┄┄┄┄┄┄┄┄┄┄┄┄┄┄┄┄┄┄┄┄

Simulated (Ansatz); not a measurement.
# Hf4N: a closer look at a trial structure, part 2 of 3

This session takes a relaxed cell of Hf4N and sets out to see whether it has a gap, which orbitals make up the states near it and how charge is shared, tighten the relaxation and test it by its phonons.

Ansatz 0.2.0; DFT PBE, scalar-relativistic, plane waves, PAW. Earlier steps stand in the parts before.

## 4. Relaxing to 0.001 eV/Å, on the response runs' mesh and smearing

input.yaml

┄┄┄┄┄┄┄┄┄┄┄┄┄┄┄┄┄┄┄┄

> **Work instruction**:
Produce a verbatim copy of each record above.

> **Response area**:
Simulated (Ansatz); not a measurement.
# Hf4N: a closer look at a trial structure, part 2 of 3

This session takes a relaxed cell of Hf4N and sets out to see whether it has a gap, which orbitals make up the states near it and how charge is shared, tighten the relaxation and test it by its phonons.

Ansatz 0.2.0; DFT PBE, scalar-relativistic, plane waves, PAW. Earlier steps stand in the parts before.

## 4. Relaxing to 0.001 eV/Å, on the response runs' mesh and smearing

input.yaml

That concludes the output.